Work item
Render every entry verbatim.

Data provided
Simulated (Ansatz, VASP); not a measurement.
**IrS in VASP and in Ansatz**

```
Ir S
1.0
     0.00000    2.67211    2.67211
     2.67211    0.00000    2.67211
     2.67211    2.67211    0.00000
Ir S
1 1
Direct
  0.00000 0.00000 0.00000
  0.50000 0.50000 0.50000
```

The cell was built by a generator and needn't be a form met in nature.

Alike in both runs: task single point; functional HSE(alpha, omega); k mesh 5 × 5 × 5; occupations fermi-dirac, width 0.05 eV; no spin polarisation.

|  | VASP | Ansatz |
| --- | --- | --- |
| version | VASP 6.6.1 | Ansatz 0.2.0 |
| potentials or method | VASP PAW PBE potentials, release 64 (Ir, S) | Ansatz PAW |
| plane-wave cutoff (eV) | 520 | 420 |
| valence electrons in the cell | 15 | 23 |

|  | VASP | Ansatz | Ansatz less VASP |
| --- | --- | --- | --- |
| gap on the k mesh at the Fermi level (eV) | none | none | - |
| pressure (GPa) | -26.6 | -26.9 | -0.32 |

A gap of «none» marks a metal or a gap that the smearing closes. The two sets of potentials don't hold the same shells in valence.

Exercise answer
Simulated (Ansatz, VASP); not a measurement.
**IrS in VASP and in Ansatz**

```
Ir S
1.0
     0.00000    2.67211    2.67211
     2.67211    0.00000    2.67211
     2.67211    2.67211    0.00000
Ir S
1 1
Direct
  0.00000 0.00000 0.00000
  0.50000 0.50000 0.50000
```

The cell was built by a generator and needn't be a form met in nature.

Alike in both runs: task single point; functional HSE(alpha, omega); k mesh 5 × 5 × 5; occupations fermi-dirac, width 0.05 eV; no spin polarisation.

|  | VASP | Ansatz |
| --- | --- | --- |
| version | VASP 6.6.1 | Ansatz 0.2.0 |
| potentials or method | VASP PAW PBE potentials, release 64 (Ir, S) | Ansatz PAW |
| plane-wave cutoff (eV) | 520 | 420 |
| valence electrons in the cell | 15 | 23 |

|  | VASP | Ansatz | Ansatz less VASP |
| --- | --- | --- | --- |
| gap on the k mesh at the Fermi level (eV) | none | none | - |
| pressure (GPa) | -26.6 | -26.9 | -0.32 |

A gap of «none» marks a metal or a gap that the smearing closes. The two sets of potentials don't hold the same shells in valence.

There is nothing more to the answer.